* _Activity_: After finding the line with "Q: Give the" in the data below, set down exactly each line through the one with "The workflow started", inclusive, and stop there.

* _Dataset extract_:
=== Section Start ===

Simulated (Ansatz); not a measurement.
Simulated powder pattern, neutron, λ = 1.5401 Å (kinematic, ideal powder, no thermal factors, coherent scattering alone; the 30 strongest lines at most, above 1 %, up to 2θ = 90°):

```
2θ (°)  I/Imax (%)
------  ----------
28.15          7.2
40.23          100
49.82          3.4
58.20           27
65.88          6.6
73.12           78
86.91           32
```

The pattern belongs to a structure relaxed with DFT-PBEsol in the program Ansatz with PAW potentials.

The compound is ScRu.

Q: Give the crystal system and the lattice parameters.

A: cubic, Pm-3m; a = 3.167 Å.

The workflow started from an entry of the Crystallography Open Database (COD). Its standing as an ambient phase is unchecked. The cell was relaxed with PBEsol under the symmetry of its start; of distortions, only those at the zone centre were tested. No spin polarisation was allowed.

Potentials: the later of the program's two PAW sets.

=== Section End ===

* _Task response_:
Q: Give the crystal system and the lattice parameters.

A: cubic, Pm-3m; a = 3.167 Å.

The workflow started from an entry of the Crystallography Open Database (COD). Its standing as an ambient phase is unchecked. The cell was relaxed with PBEsol under the symmetry of its start; of distortions, only those at the zone centre were tested. No spin polarisation was allowed.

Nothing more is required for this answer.